━━━━━━━━━━━━━━━━━━━━
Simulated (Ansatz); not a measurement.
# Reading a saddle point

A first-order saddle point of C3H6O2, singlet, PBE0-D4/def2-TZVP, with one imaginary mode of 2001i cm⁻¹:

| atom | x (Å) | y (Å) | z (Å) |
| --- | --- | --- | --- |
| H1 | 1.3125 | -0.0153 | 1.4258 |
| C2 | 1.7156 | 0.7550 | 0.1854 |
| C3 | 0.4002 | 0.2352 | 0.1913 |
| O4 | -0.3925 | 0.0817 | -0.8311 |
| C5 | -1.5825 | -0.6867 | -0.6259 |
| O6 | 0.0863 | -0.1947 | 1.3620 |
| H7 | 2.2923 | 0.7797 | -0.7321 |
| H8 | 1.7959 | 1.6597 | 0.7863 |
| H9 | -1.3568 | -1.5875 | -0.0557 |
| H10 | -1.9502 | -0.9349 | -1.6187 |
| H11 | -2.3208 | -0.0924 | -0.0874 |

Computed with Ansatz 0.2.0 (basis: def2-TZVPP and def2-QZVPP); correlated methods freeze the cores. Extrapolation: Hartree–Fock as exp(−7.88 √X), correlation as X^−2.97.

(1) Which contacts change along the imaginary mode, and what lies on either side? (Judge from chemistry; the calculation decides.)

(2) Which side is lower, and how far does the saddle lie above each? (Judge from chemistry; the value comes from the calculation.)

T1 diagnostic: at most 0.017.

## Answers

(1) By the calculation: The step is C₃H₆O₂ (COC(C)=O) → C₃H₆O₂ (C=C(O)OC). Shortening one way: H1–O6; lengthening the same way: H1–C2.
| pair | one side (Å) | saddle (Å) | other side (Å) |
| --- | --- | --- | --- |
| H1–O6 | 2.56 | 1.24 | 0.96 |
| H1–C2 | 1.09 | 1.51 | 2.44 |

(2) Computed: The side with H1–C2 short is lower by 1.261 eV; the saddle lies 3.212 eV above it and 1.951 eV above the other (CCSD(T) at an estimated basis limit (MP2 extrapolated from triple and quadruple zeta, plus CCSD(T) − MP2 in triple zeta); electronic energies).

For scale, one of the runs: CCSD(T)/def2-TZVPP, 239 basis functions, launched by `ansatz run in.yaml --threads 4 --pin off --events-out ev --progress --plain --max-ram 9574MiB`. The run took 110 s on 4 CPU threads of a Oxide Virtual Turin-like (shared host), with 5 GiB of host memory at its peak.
━━━━━━━━━━━━━━━━━━━━

* [Exercise]
Repeat exactly the lines of the material above, taking the first line, the line with "(1) By the calculation: The", and every line between them.

* [Answer box]
Simulated (Ansatz); not a measurement.
# Reading a saddle point

A first-order saddle point of C3H6O2, singlet, PBE0-D4/def2-TZVP, with one imaginary mode of 2001i cm⁻¹:

| atom | x (Å) | y (Å) | z (Å) |
| --- | --- | --- | --- |
| H1 | 1.3125 | -0.0153 | 1.4258 |
| C2 | 1.7156 | 0.7550 | 0.1854 |
| C3 | 0.4002 | 0.2352 | 0.1913 |
| O4 | -0.3925 | 0.0817 | -0.8311 |
| C5 | -1.5825 | -0.6867 | -0.6259 |
| O6 | 0.0863 | -0.1947 | 1.3620 |
| H7 | 2.2923 | 0.7797 | -0.7321 |
| H8 | 1.7959 | 1.6597 | 0.7863 |
| H9 | -1.3568 | -1.5875 | -0.0557 |
| H10 | -1.9502 | -0.9349 | -1.6187 |
| H11 | -2.3208 | -0.0924 | -0.0874 |

Computed with Ansatz 0.2.0 (basis: def2-TZVPP and def2-QZVPP); correlated methods freeze the cores. Extrapolation: Hartree–Fock as exp(−7.88 √X), correlation as X^−2.97.

(1) Which contacts change along the imaginary mode, and what lies on either side? (Judge from chemistry; the calculation decides.)

(2) Which side is lower, and how far does the saddle lie above each? (Judge from chemistry; the value comes from the calculation.)

T1 diagnostic: at most 0.017.

## Answers

(1) By the calculation: The step is C₃H₆O₂ (COC(C)=O) → C₃H₆O₂ (C=C(O)OC). Shortening one way: H1–O6; lengthening the same way: H1–C2.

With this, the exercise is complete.